* **SOURCE MATERIAL**

□ □ □ □

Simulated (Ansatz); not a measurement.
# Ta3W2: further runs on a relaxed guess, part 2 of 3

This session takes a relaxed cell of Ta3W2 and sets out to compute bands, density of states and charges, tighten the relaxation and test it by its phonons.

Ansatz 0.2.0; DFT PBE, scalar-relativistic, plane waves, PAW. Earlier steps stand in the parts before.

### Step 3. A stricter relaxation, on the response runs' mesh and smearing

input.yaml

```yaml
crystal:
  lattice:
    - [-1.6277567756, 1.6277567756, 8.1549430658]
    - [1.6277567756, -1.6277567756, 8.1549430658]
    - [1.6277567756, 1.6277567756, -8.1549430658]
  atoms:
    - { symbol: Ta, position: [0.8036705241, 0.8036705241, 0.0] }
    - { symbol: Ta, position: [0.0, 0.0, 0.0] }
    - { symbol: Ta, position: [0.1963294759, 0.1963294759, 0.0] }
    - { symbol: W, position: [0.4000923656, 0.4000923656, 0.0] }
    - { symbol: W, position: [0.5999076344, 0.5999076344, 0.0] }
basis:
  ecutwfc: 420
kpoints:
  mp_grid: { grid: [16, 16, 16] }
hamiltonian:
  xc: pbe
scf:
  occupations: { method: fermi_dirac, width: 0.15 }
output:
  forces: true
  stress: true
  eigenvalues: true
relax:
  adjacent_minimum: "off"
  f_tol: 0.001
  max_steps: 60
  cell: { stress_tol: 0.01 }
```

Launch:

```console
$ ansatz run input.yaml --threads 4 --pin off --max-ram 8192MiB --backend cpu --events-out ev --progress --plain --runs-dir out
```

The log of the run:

□ □ □ □

* **REQUIREMENT**
In the data above, which lines lie between the line with "This session takes" and the line with "### Step 3.", inclusive? Print those lines exactly and nothing else.

* **WRITTEN ANSWER**
This session takes a relaxed cell of Ta3W2 and sets out to compute bands, density of states and charges, tighten the relaxation and test it by its phonons.

Ansatz 0.2.0; DFT PBE, scalar-relativistic, plane waves, PAW. Earlier steps stand in the parts before.

### Step 3. A stricter relaxation, on the response runs' mesh and smearing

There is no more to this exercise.